•••••

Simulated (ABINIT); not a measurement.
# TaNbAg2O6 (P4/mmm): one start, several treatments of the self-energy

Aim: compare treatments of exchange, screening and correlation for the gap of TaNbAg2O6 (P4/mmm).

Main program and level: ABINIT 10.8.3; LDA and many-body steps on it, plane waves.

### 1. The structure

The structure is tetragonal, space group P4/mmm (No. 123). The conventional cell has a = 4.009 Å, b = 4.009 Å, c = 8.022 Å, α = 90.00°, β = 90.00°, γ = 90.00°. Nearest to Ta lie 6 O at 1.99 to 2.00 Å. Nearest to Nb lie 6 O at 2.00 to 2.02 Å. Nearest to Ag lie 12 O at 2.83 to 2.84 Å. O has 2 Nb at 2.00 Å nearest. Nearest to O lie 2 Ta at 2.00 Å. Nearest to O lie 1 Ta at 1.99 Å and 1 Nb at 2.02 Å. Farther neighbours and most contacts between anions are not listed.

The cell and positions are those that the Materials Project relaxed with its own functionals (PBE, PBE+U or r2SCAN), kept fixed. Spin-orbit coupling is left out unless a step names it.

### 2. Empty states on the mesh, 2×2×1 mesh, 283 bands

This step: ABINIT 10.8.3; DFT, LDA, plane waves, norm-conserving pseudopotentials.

•••••

Please retype the top of the data exactly, down to and including the line that holds "### 1. The structure", and nothing further.

Simulated (ABINIT); not a measurement.
# TaNbAg2O6 (P4/mmm): one start, several treatments of the self-energy

Aim: compare treatments of exchange, screening and correlation for the gap of TaNbAg2O6 (P4/mmm).

Main program and level: ABINIT 10.8.3; LDA and many-body steps on it, plane waves.

### 1. The structure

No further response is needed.